:: Assigned task ::
Only the lines from the beginning of the data below through the line that contains "The start need" should be repeated, exactly as written.

Start of Entries provided

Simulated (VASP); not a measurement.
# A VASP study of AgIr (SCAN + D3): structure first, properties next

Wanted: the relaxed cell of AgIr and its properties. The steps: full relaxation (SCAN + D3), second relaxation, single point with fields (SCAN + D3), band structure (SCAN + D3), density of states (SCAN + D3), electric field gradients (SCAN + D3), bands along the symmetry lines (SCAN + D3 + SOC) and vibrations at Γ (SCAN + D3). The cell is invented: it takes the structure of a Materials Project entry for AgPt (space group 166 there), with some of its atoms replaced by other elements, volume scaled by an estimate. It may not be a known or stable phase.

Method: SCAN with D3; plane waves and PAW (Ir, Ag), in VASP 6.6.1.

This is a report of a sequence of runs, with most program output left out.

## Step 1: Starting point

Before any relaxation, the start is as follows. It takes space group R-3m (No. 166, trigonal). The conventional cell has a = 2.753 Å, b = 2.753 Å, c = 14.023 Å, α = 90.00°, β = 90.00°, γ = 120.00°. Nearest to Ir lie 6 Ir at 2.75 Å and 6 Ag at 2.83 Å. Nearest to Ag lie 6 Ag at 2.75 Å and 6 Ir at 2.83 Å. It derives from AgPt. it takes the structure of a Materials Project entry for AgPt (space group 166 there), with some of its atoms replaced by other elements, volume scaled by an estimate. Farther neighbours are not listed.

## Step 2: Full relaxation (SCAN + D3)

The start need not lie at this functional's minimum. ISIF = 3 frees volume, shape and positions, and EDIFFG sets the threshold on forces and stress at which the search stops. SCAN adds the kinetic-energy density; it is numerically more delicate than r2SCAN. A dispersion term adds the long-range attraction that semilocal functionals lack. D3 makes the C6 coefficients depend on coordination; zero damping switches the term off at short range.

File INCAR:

End of Entries provided

:: Written response ::
Simulated (VASP); not a measurement.
# A VASP study of AgIr (SCAN + D3): structure first, properties next

Wanted: the relaxed cell of AgIr and its properties. The steps: full relaxation (SCAN + D3), second relaxation, single point with fields (SCAN + D3), band structure (SCAN + D3), density of states (SCAN + D3), electric field gradients (SCAN + D3), bands along the symmetry lines (SCAN + D3 + SOC) and vibrations at Γ (SCAN + D3). The cell is invented: it takes the structure of a Materials Project entry for AgPt (space group 166 there), with some of its atoms replaced by other elements, volume scaled by an estimate. It may not be a known or stable phase.

Method: SCAN with D3; plane waves and PAW (Ir, Ag), in VASP 6.6.1.

This is a report of a sequence of runs, with most program output left out.

## Step 1: Starting point

Before any relaxation, the start is as follows. It takes space group R-3m (No. 166, trigonal). The conventional cell has a = 2.753 Å, b = 2.753 Å, c = 14.023 Å, α = 90.00°, β = 90.00°, γ = 120.00°. Nearest to Ir lie 6 Ir at 2.75 Å and 6 Ag at 2.83 Å. Nearest to Ag lie 6 Ag at 2.75 Å and 6 Ir at 2.83 Å. It derives from AgPt. it takes the structure of a Materials Project entry for AgPt (space group 166 there), with some of its atoms replaced by other elements, volume scaled by an estimate. Farther neighbours are not listed.

## Step 2: Full relaxation (SCAN + D3)

The start need not lie at this functional's minimum. ISIF = 3 frees volume, shape and positions, and EDIFFG sets the threshold on forces and stress at which the search stops. SCAN adds the kinetic-energy density; it is numerically more delicate than r2SCAN. A dispersion term adds the long-range attraction that semilocal functionals lack. D3 makes the C6 coefficients depend on coordination; zero damping switches the term off at short range.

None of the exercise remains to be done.